> [Task item]
Word for word, restate the records that appear below.

> [Data extract]
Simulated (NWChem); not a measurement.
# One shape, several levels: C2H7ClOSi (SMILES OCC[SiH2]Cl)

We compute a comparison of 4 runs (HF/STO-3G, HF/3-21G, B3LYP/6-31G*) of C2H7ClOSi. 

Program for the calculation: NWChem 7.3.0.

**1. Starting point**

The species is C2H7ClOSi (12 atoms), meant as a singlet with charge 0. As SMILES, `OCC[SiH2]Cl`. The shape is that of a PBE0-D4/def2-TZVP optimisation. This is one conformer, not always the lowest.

> [Worked solution]
Simulated (NWChem); not a measurement.
# One shape, several levels: C2H7ClOSi (SMILES OCC[SiH2]Cl)

We compute a comparison of 4 runs (HF/STO-3G, HF/3-21G, B3LYP/6-31G*) of C2H7ClOSi. 

Program for the calculation: NWChem 7.3.0.

**1. Starting point**

The species is C2H7ClOSi (12 atoms), meant as a singlet with charge 0. As SMILES, `OCC[SiH2]Cl`. The shape is that of a PBE0-D4/def2-TZVP optimisation. This is one conformer, not always the lowest.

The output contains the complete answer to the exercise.